From the first line to the last, write out the material exactly.

┌────────
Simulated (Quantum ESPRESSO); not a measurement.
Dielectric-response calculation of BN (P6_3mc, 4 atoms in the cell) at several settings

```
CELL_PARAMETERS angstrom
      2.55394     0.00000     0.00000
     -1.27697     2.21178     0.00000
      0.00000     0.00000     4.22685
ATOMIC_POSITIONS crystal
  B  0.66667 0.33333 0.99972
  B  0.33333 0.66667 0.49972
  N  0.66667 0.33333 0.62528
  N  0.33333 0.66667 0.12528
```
└────────

- _Answer section_
Simulated (Quantum ESPRESSO); not a measurement.
Dielectric-response calculation of BN (P6_3mc, 4 atoms in the cell) at several settings

```
CELL_PARAMETERS angstrom
      2.55394     0.00000     0.00000
     -1.27697     2.21178     0.00000
      0.00000     0.00000     4.22685
ATOMIC_POSITIONS crystal
  B  0.66667 0.33333 0.99972
  B  0.33333 0.66667 0.49972
  N  0.66667 0.33333 0.62528
  N  0.33333 0.66667 0.12528
```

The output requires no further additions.